Work task
Provide the entries once more, identical in every word.

Supplied entries
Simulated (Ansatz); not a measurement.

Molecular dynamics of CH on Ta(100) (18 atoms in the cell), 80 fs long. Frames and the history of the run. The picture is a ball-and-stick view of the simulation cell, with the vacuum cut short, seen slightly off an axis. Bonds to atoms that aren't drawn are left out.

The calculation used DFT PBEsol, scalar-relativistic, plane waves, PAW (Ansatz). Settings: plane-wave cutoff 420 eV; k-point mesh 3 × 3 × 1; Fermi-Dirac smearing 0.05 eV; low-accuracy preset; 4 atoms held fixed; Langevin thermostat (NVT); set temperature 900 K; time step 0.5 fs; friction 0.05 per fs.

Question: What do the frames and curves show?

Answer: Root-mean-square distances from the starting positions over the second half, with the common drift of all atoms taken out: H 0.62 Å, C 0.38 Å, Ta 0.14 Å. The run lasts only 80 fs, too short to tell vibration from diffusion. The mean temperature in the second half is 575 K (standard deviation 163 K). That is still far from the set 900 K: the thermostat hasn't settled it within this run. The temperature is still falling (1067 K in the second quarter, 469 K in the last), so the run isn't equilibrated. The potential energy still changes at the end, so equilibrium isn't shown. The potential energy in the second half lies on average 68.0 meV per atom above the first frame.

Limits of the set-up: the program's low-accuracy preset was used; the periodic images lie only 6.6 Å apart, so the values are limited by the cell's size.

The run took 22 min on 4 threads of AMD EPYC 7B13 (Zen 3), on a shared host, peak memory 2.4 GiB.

Exercise result
Simulated (Ansatz); not a measurement.

Molecular dynamics of CH on Ta(100) (18 atoms in the cell), 80 fs long. Frames and the history of the run. The picture is a ball-and-stick view of the simulation cell, with the vacuum cut short, seen slightly off an axis. Bonds to atoms that aren't drawn are left out.

The calculation used DFT PBEsol, scalar-relativistic, plane waves, PAW (Ansatz). Settings: plane-wave cutoff 420 eV; k-point mesh 3 × 3 × 1; Fermi-Dirac smearing 0.05 eV; low-accuracy preset; 4 atoms held fixed; Langevin thermostat (NVT); set temperature 900 K; time step 0.5 fs; friction 0.05 per fs.

Question: What do the frames and curves show?

Answer: Root-mean-square distances from the starting positions over the second half, with the common drift of all atoms taken out: H 0.62 Å, C 0.38 Å, Ta 0.14 Å. The run lasts only 80 fs, too short to tell vibration from diffusion. The mean temperature in the second half is 575 K (standard deviation 163 K). That is still far from the set 900 K: the thermostat hasn't settled it within this run. The temperature is still falling (1067 K in the second quarter, 469 K in the last), so the run isn't equilibrated. The potential energy still changes at the end, so equilibrium isn't shown. The potential energy in the second half lies on average 68.0 meV per atom above the first frame.

Limits of the set-up: the program's low-accuracy preset was used; the periodic images lie only 6.6 Å apart, so the values are limited by the cell's size.

The run took 22 min on 4 threads of AMD EPYC 7B13 (Zen 3), on a shared host, peak memory 2.4 GiB.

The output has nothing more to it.